_Requirement_:
Copy the listing exactly. Omit nothing.

_Extracted records_:
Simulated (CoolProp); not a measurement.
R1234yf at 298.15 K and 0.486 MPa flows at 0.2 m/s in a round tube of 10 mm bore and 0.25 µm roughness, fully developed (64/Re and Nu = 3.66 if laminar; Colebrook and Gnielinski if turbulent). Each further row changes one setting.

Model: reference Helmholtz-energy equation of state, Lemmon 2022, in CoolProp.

_Written answer_:
Simulated (CoolProp); not a measurement.
R1234yf at 298.15 K and 0.486 MPa flows at 0.2 m/s in a round tube of 10 mm bore and 0.25 µm roughness, fully developed (64/Re and Nu = 3.66 if laminar; Colebrook and Gnielinski if turbulent). Each further row changes one setting.

Model: reference Helmholtz-energy equation of state, Lemmon 2022, in CoolProp.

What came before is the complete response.